* _REQUIREMENT_
Only the lines below between the ones containing "Compound: C4H3F." and "TDDFT with PBE0", inclusive, are to be reproduced, each exactly as it stands.

* _EXTRACTED ENTRIES_

--- --- ---

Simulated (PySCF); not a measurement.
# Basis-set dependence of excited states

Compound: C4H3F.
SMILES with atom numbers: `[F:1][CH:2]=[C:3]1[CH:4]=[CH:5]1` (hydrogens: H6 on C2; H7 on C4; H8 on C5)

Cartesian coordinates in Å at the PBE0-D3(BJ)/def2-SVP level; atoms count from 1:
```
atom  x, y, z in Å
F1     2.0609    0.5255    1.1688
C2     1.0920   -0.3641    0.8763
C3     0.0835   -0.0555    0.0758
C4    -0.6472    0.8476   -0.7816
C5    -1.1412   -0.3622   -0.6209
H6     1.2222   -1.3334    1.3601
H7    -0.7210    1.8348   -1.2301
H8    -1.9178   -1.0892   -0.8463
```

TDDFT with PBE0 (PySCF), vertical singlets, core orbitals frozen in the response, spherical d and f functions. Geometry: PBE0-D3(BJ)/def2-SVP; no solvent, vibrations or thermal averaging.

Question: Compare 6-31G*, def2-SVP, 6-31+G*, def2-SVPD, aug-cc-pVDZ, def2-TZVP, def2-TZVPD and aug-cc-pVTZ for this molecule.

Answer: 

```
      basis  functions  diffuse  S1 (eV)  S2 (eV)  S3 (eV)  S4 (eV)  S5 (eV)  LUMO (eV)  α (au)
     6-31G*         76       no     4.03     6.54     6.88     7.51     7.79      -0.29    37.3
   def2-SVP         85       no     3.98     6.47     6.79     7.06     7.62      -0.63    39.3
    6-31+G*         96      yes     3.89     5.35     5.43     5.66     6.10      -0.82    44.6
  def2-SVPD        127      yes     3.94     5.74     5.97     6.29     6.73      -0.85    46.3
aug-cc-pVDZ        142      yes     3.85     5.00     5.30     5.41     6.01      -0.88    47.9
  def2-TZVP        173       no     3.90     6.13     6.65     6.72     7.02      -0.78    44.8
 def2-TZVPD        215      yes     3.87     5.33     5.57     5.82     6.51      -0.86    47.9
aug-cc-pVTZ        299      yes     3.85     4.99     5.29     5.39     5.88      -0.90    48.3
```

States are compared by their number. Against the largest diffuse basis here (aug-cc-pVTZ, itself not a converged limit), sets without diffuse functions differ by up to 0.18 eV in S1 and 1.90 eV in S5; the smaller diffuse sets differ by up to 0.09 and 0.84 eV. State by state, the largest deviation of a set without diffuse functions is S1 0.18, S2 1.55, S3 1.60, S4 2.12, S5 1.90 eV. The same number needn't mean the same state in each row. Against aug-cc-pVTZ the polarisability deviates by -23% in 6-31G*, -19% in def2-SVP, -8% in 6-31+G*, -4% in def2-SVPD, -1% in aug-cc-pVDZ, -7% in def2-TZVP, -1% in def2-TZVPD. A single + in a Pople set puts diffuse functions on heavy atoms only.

--- --- ---

* _ANSWER SPACE_
Compound: C4H3F.
SMILES with atom numbers: `[F:1][CH:2]=[C:3]1[CH:4]=[CH:5]1` (hydrogens: H6 on C2; H7 on C4; H8 on C5)

Cartesian coordinates in Å at the PBE0-D3(BJ)/def2-SVP level; atoms count from 1:
```
atom  x, y, z in Å
F1     2.0609    0.5255    1.1688
C2     1.0920   -0.3641    0.8763
C3     0.0835   -0.0555    0.0758
C4    -0.6472    0.8476   -0.7816
C5    -1.1412   -0.3622   -0.6209
H6     1.2222   -1.3334    1.3601
H7    -0.7210    1.8348   -1.2301
H8    -1.9178   -1.0892   -0.8463
```

TDDFT with PBE0 (PySCF), vertical singlets, core orbitals frozen in the response, spherical d and f functions. Geometry: PBE0-D3(BJ)/def2-SVP; no solvent, vibrations or thermal averaging.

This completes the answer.